TASK ITEM. Write out again each line of the material below, unchanged, from the first one to the line that holds "These are static".

EXCERPTED DATA.
------
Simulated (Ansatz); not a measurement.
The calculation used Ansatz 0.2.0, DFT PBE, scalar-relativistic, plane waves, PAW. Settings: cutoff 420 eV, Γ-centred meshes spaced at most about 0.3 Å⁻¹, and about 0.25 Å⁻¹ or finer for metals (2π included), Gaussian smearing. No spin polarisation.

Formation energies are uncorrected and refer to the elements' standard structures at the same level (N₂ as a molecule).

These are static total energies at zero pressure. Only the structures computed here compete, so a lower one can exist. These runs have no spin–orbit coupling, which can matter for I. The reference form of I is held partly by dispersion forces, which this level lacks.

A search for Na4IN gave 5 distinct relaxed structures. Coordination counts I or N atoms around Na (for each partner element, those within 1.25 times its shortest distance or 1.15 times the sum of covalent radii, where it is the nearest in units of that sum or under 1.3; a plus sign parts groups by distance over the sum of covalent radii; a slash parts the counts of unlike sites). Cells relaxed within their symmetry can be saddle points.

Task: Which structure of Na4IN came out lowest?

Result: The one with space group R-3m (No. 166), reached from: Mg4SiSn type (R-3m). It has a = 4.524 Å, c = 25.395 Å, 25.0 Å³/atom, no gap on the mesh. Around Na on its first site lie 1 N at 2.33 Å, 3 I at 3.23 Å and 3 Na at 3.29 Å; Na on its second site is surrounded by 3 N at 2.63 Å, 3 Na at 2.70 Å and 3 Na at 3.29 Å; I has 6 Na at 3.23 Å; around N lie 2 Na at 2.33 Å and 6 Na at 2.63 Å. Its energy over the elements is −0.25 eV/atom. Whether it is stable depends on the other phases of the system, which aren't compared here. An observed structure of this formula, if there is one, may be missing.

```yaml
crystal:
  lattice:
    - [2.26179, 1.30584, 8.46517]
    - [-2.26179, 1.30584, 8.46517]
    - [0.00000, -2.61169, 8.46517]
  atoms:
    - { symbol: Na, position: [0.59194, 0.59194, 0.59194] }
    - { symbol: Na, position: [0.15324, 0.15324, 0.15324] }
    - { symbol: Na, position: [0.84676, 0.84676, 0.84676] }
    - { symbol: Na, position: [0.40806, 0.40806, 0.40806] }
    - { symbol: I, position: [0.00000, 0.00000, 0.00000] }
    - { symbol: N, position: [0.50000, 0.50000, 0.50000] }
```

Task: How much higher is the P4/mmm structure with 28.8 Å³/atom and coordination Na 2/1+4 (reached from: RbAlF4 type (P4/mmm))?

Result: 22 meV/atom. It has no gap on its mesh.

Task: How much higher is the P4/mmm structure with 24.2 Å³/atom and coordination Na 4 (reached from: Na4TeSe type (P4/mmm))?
------

WORKED SOLUTION.
Simulated (Ansatz); not a measurement.
The calculation used Ansatz 0.2.0, DFT PBE, scalar-relativistic, plane waves, PAW. Settings: cutoff 420 eV, Γ-centred meshes spaced at most about 0.3 Å⁻¹, and about 0.25 Å⁻¹ or finer for metals (2π included), Gaussian smearing. No spin polarisation.

Formation energies are uncorrected and refer to the elements' standard structures at the same level (N₂ as a molecule).

These are static total energies at zero pressure. Only the structures computed here compete, so a lower one can exist. These runs have no spin–orbit coupling, which can matter for I. The reference form of I is held partly by dispersion forces, which this level lacks.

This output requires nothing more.